Start of Dataset entries
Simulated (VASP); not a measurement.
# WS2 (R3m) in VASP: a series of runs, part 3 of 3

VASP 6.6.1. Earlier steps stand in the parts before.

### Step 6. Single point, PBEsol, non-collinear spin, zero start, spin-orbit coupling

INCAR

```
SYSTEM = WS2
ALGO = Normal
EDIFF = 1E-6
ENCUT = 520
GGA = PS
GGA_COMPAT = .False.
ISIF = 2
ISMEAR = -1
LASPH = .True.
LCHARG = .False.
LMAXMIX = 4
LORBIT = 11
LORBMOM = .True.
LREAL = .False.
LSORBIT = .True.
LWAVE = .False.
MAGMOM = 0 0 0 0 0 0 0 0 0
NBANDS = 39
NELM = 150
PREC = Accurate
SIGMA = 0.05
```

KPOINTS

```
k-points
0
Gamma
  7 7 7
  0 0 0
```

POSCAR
End of Dataset entries

* _Assigned task_
Using the material above, restate each entry exactly as it stands.

* _Exercise response_
Simulated (VASP); not a measurement.
# WS2 (R3m) in VASP: a series of runs, part 3 of 3

VASP 6.6.1. Earlier steps stand in the parts before.

### Step 6. Single point, PBEsol, non-collinear spin, zero start, spin-orbit coupling

INCAR

```
SYSTEM = WS2
ALGO = Normal
EDIFF = 1E-6
ENCUT = 520
GGA = PS
GGA_COMPAT = .False.
ISIF = 2
ISMEAR = -1
LASPH = .True.
LCHARG = .False.
LMAXMIX = 4
LORBIT = 11
LORBMOM = .True.
LREAL = .False.
LSORBIT = .True.
LWAVE = .False.
MAGMOM = 0 0 0 0 0 0 0 0 0
NBANDS = 39
NELM = 150
PREC = Accurate
SIGMA = 0.05
```

KPOINTS

```
k-points
0
Gamma
  7 7 7
  0 0 0
```

POSCAR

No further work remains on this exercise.